* **TASK ITEM**: The lines from the top of the listing through the one containing "The cell holds" are to be retyped exactly, with no other lines.

——————

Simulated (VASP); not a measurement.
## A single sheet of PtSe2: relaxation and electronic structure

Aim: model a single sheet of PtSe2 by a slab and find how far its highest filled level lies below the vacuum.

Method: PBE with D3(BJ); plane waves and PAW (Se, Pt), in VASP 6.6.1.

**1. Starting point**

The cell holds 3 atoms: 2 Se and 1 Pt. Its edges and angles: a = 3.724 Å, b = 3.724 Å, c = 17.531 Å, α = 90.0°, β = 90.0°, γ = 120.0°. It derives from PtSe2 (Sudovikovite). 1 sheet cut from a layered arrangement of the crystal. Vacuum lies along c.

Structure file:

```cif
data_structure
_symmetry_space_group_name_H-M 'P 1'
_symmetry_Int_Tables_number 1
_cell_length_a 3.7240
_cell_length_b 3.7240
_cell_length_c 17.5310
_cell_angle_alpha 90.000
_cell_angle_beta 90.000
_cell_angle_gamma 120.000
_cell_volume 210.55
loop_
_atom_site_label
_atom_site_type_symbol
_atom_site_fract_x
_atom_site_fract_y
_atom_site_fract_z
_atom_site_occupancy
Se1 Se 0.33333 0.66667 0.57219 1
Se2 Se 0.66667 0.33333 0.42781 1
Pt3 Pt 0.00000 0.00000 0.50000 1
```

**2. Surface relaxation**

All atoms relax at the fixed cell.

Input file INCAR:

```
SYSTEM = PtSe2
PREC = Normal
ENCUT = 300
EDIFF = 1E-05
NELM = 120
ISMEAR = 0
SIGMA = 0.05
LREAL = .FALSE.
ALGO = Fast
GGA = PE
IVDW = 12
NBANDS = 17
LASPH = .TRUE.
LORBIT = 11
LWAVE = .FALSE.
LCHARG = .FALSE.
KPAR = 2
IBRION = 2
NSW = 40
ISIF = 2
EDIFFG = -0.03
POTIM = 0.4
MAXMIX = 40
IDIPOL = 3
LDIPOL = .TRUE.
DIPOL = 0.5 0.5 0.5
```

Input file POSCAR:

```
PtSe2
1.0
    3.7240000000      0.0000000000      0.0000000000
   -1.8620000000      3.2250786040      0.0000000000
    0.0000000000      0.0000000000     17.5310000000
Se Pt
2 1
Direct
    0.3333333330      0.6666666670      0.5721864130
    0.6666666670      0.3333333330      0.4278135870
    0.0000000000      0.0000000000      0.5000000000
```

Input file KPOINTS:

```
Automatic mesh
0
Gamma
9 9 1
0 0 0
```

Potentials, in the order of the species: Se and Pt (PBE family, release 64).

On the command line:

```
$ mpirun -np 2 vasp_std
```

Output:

——————

* **WRITTEN SOLUTION**:
Simulated (VASP); not a measurement.
## A single sheet of PtSe2: relaxation and electronic structure

Aim: model a single sheet of PtSe2 by a slab and find how far its highest filled level lies below the vacuum.

Method: PBE with D3(BJ); plane waves and PAW (Se, Pt), in VASP 6.6.1.

**1. Starting point**

The cell holds 3 atoms: 2 Se and 1 Pt. Its edges and angles: a = 3.724 Å, b = 3.724 Å, c = 17.531 Å, α = 90.0°, β = 90.0°, γ = 120.0°. It derives from PtSe2 (Sudovikovite). 1 sheet cut from a layered arrangement of the crystal. Vacuum lies along c.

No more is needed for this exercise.